● **Work task**
The records under this task must be duplicated exactly.

Excerpted data: Begin
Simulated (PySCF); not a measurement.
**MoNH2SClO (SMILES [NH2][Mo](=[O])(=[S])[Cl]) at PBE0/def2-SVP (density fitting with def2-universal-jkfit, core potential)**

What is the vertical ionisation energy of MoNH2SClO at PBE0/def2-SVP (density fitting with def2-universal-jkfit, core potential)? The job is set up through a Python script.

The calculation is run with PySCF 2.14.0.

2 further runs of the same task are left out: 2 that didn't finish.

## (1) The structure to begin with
Excerpted data: End

● **Worked solution**
Simulated (PySCF); not a measurement.
**MoNH2SClO (SMILES [NH2][Mo](=[O])(=[S])[Cl]) at PBE0/def2-SVP (density fitting with def2-universal-jkfit, core potential)**

What is the vertical ionisation energy of MoNH2SClO at PBE0/def2-SVP (density fitting with def2-universal-jkfit, core potential)? The job is set up through a Python script.

The calculation is run with PySCF 2.14.0.

2 further runs of the same task are left out: 2 that didn't finish.

## (1) The structure to begin with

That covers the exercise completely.